• Excerpted data:
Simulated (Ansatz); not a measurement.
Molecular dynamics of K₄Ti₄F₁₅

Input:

• Assigned task: Transcribe the records above exactly as they appear.

• Exercise response:
Simulated (Ansatz); not a measurement.
Molecular dynamics of K₄Ti₄F₁₅

Input:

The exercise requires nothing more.